### Assignment
The data below holds a line containing "## C₅H₁₃NOSi: a changed input and its effect" and a line containing "of the input)."; please quote exactly those two lines and every line between them, and nothing else.

--- Data for review Enclosed Below ---

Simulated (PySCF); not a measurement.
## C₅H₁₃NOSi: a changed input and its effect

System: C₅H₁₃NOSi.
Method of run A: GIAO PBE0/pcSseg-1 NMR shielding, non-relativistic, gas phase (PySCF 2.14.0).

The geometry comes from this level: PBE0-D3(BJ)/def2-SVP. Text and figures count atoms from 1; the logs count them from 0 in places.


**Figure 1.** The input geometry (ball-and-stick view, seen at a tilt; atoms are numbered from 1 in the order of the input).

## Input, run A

--- End of Enclosed Data for review ---

### Reply
## C₅H₁₃NOSi: a changed input and its effect

System: C₅H₁₃NOSi.
Method of run A: GIAO PBE0/pcSseg-1 NMR shielding, non-relativistic, gas phase (PySCF 2.14.0).

The geometry comes from this level: PBE0-D3(BJ)/def2-SVP. Text and figures count atoms from 1; the logs count them from 0 in places.


**Figure 1.** The input geometry (ball-and-stick view, seen at a tilt; atoms are numbered from 1 in the order of the input).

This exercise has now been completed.